++++ PROVIDED RECORDS

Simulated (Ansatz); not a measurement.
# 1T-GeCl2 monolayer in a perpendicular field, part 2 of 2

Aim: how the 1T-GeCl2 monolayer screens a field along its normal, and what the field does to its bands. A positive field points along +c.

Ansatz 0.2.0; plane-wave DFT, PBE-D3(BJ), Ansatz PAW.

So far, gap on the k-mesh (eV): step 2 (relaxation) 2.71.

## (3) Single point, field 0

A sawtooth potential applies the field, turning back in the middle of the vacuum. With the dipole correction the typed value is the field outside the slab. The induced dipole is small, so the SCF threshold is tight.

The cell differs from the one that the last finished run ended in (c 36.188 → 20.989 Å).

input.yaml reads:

++++++++

Reproduce the whole of the records exactly, so that no line differs from the source above.

Simulated (Ansatz); not a measurement.
# 1T-GeCl2 monolayer in a perpendicular field, part 2 of 2

Aim: how the 1T-GeCl2 monolayer screens a field along its normal, and what the field does to its bands. A positive field points along +c.

Ansatz 0.2.0; plane-wave DFT, PBE-D3(BJ), Ansatz PAW.

So far, gap on the k-mesh (eV): step 2 (relaxation) 2.71.

## (3) Single point, field 0

A sawtooth potential applies the field, turning back in the middle of the vacuum. With the dipole correction the typed value is the field outside the slab. The induced dipole is small, so the SCF threshold is tight.

The cell differs from the one that the last finished run ended in (c 36.188 → 20.989 Å).

input.yaml reads:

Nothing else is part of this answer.